- - -

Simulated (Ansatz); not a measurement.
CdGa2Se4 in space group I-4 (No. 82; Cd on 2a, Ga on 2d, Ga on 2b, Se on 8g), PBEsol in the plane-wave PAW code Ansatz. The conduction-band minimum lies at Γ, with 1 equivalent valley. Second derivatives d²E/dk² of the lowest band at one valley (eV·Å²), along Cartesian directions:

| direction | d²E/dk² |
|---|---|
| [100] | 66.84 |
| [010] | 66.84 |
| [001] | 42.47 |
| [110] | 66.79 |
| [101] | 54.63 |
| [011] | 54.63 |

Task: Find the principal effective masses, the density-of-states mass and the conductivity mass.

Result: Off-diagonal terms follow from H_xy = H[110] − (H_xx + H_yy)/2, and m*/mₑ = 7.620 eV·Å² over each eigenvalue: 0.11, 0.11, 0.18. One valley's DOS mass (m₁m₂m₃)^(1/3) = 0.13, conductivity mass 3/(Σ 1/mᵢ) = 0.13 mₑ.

- - -

- **TASK ITEM**
Copy out the material in its entirety. Keep it exact.

- **RESPONSE**
Simulated (Ansatz); not a measurement.
CdGa2Se4 in space group I-4 (No. 82; Cd on 2a, Ga on 2d, Ga on 2b, Se on 8g), PBEsol in the plane-wave PAW code Ansatz. The conduction-band minimum lies at Γ, with 1 equivalent valley. Second derivatives d²E/dk² of the lowest band at one valley (eV·Å²), along Cartesian directions:

| direction | d²E/dk² |
|---|---|
| [100] | 66.84 |
| [010] | 66.84 |
| [001] | 42.47 |
| [110] | 66.79 |
| [101] | 54.63 |
| [011] | 54.63 |

Task: Find the principal effective masses, the density-of-states mass and the conductivity mass.

Result: Off-diagonal terms follow from H_xy = H[110] − (H_xx + H_yy)/2, and m*/mₑ = 7.620 eV·Å² over each eigenvalue: 0.11, 0.11, 0.18. One valley's DOS mass (m₁m₂m₃)^(1/3) = 0.13, conductivity mass 3/(Σ 1/mᵢ) = 0.13 mₑ.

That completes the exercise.